*ACTION ITEM*: Please return only the lines from the one holding "Problem. Fit the" through the one holding "Solution. P = (3/2)B₀(x^(7/2)", exactly as they appear in the records below, both ends included.

*RECORDS SUPPLIED*:
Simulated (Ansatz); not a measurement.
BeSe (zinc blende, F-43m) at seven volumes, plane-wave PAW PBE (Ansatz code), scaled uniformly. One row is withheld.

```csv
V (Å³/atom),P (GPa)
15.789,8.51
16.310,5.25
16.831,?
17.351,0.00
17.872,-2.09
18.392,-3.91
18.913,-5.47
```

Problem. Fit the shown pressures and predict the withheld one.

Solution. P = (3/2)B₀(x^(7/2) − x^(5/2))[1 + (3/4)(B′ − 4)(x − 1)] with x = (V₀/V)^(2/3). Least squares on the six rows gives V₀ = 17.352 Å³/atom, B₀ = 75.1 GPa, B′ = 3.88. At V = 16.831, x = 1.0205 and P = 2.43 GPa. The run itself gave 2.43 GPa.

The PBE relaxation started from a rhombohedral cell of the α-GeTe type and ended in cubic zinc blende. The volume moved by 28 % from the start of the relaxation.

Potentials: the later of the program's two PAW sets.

*TASK RESULT*:
Problem. Fit the shown pressures and predict the withheld one.

Solution. P = (3/2)B₀(x^(7/2) − x^(5/2))[1 + (3/4)(B′ − 4)(x − 1)] with x = (V₀/V)^(2/3). Least squares on the six rows gives V₀ = 17.352 Å³/atom, B₀ = 75.1 GPa, B′ = 3.88. At V = 16.831, x = 1.0205 and P = 2.43 GPa. The run itself gave 2.43 GPa.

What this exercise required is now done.